Provided material —
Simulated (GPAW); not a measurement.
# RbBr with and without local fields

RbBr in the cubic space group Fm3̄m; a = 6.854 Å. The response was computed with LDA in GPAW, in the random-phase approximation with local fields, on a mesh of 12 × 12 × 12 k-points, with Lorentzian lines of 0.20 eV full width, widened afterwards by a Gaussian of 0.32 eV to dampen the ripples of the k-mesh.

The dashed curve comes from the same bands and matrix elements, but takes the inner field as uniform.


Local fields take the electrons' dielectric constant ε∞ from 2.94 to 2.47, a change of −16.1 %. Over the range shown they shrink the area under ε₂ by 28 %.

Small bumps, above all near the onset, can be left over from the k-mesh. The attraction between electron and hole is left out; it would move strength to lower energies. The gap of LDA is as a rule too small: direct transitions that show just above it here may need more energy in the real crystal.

Activity —
Word for word, reproduce the listing above from its start up to and including the line that has "Local fields take". Give only those lines.

Written response —
Simulated (GPAW); not a measurement.
# RbBr with and without local fields

RbBr in the cubic space group Fm3̄m; a = 6.854 Å. The response was computed with LDA in GPAW, in the random-phase approximation with local fields, on a mesh of 12 × 12 × 12 k-points, with Lorentzian lines of 0.20 eV full width, widened afterwards by a Gaussian of 0.32 eV to dampen the ripples of the k-mesh.

The dashed curve comes from the same bands and matrix elements, but takes the inner field as uniform.


Local fields take the electrons' dielectric constant ε∞ from 2.94 to 2.47, a change of −16.1 %. Over the range shown they shrink the area under ε₂ by 28 %.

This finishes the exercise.